Raw data:
----------

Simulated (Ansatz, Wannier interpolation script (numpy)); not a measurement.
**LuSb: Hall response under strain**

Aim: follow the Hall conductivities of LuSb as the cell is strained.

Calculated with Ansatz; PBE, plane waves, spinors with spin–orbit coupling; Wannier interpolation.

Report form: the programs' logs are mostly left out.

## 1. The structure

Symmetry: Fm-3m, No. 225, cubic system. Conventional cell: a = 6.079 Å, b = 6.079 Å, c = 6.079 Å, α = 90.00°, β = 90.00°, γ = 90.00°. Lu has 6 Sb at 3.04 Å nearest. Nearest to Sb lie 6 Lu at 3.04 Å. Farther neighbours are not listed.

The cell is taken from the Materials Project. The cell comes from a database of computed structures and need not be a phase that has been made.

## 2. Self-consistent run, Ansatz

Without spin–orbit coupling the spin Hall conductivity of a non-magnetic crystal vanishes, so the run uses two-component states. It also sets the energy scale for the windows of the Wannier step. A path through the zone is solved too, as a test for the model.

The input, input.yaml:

----------

Task item:
Please output exactly the lines between the one holding "Report form: the" and the one holding "Symmetry: Fm-3m, No." in the records above, inclusive, and nothing more.

Expected answer:
Report form: the programs' logs are mostly left out.

## 1. The structure

Symmetry: Fm-3m, No. 225, cubic system. Conventional cell: a = 6.079 Å, b = 6.079 Å, c = 6.079 Å, α = 90.00°, β = 90.00°, γ = 90.00°. Lu has 6 Sb at 3.04 Å nearest. Nearest to Sb lie 6 Lu at 3.04 Å. Farther neighbours are not listed.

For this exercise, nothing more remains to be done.